⟨

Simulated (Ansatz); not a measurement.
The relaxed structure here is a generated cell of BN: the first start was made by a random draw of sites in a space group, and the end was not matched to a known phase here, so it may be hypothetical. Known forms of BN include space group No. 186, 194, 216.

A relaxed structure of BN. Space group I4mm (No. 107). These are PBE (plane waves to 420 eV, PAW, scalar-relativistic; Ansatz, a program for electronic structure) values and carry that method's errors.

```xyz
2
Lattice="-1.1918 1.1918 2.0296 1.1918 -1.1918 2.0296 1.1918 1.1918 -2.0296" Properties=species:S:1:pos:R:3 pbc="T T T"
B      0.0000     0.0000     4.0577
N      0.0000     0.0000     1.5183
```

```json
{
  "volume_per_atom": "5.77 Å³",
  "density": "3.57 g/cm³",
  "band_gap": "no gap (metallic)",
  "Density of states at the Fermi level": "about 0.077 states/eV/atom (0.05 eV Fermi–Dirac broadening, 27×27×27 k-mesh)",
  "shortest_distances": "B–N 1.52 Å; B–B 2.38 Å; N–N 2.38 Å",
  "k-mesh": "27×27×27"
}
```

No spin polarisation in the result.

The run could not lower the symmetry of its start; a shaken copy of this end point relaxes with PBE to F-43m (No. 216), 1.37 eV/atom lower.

⟩

Action item: From the material above, retype precisely the lines between the line holding "A relaxed structure" and the line holding "No spin polarisation in the result.", inclusive, and nothing beyond them.

Worked solution:
A relaxed structure of BN. Space group I4mm (No. 107). These are PBE (plane waves to 420 eV, PAW, scalar-relativistic; Ansatz, a program for electronic structure) values and carry that method's errors.

```xyz
2
Lattice="-1.1918 1.1918 2.0296 1.1918 -1.1918 2.0296 1.1918 1.1918 -2.0296" Properties=species:S:1:pos:R:3 pbc="T T T"
B      0.0000     0.0000     4.0577
N      0.0000     0.0000     1.5183
```

```json
{
  "volume_per_atom": "5.77 Å³",
  "density": "3.57 g/cm³",
  "band_gap": "no gap (metallic)",
  "Density of states at the Fermi level": "about 0.077 states/eV/atom (0.05 eV Fermi–Dirac broadening, 27×27×27 k-mesh)",
  "shortest_distances": "B–N 1.52 Å; B–B 2.38 Å; N–N 2.38 Å",
  "k-mesh": "27×27×27"
}
```

No spin polarisation in the result.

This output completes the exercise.